- ACTIVITY: Reproduce this listing from its first line through the line with "All numbers below", inclusive, leaving out all that follows.

(MATERIAL SUPPLIED begins)
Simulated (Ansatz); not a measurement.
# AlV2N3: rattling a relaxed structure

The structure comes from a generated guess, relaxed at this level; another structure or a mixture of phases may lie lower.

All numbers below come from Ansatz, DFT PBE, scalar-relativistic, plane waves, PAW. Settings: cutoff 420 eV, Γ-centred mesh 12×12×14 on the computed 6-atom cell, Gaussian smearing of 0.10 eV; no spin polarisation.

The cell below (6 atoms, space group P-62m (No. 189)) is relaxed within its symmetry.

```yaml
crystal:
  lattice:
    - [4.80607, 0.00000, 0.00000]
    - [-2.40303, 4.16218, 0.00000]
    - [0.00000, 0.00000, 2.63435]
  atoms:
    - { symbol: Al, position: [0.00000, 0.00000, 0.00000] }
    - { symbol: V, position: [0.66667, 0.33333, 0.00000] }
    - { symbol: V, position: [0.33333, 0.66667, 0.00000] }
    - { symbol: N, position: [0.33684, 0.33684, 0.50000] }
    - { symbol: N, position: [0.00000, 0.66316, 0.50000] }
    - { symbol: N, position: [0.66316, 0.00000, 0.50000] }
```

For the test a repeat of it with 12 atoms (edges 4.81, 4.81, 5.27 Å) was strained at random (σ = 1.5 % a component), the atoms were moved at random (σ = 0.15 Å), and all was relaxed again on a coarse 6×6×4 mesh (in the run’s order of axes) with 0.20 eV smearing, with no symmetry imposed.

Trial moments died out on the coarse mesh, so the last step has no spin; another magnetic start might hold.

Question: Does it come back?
(MATERIAL SUPPLIED ends)

- REPLY:
Simulated (Ansatz); not a measurement.
# AlV2N3: rattling a relaxed structure

The structure comes from a generated guess, relaxed at this level; another structure or a mixture of phases may lie lower.

All numbers below come from Ansatz, DFT PBE, scalar-relativistic, plane waves, PAW. Settings: cutoff 420 eV, Γ-centred mesh 12×12×14 on the computed 6-atom cell, Gaussian smearing of 0.10 eV; no spin polarisation.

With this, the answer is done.